DATA RECORDS:
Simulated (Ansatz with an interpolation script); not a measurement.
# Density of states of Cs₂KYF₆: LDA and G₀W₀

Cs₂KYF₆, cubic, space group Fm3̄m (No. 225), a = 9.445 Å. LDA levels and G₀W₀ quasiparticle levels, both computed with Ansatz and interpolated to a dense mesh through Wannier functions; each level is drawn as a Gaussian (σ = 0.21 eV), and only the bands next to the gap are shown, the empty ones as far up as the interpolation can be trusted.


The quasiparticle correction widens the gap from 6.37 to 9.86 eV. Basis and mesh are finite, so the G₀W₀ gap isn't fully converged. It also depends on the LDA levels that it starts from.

WORK TASK:
Copy the material above word for word, taking the first line, the line containing "# Density of states of Cs₂KYF₆: LDA and G₀W₀", and every line between them, and nothing else.

WRITTEN REPLY:
Simulated (Ansatz with an interpolation script); not a measurement.
# Density of states of Cs₂KYF₆: LDA and G₀W₀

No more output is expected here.